**Dataset content**.
========================
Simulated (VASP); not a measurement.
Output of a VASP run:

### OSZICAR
========================

**Work item**. Give back the whole listing exactly.

**Exercise response**.
Simulated (VASP); not a measurement.
Output of a VASP run:

### OSZICAR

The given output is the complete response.